### WORK REQUEST
All that is wanted is a word-for-word copy of the data from its first line to the line containing "La at 2.38 Å.", both included.

### ENTRIES SHOWN
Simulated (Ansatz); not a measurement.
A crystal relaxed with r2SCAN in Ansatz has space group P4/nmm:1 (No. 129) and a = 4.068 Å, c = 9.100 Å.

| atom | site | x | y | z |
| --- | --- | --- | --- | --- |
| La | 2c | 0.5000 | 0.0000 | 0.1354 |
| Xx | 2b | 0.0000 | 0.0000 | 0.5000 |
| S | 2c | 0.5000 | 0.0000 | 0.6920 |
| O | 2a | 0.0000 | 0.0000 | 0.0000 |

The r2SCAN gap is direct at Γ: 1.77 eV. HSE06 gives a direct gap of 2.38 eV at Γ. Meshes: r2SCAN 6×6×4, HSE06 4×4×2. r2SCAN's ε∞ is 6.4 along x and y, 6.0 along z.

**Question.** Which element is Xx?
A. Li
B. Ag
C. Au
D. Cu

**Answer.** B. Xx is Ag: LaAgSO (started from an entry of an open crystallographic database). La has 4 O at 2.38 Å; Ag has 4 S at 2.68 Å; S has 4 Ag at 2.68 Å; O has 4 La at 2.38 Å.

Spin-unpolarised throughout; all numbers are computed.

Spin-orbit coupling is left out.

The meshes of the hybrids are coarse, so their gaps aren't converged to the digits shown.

### EXERCISE SOLUTION
Simulated (Ansatz); not a measurement.
A crystal relaxed with r2SCAN in Ansatz has space group P4/nmm:1 (No. 129) and a = 4.068 Å, c = 9.100 Å.

| atom | site | x | y | z |
| --- | --- | --- | --- | --- |
| La | 2c | 0.5000 | 0.0000 | 0.1354 |
| Xx | 2b | 0.0000 | 0.0000 | 0.5000 |
| S | 2c | 0.5000 | 0.0000 | 0.6920 |
| O | 2a | 0.0000 | 0.0000 | 0.0000 |

The r2SCAN gap is direct at Γ: 1.77 eV. HSE06 gives a direct gap of 2.38 eV at Γ. Meshes: r2SCAN 6×6×4, HSE06 4×4×2. r2SCAN's ε∞ is 6.4 along x and y, 6.0 along z.

**Question.** Which element is Xx?
A. Li
B. Ag
C. Au
D. Cu

**Answer.** B. Xx is Ag: LaAgSO (started from an entry of an open crystallographic database). La has 4 O at 2.38 Å; Ag has 4 S at 2.68 Å; S has 4 Ag at 2.68 Å; O has 4 La at 2.38 Å.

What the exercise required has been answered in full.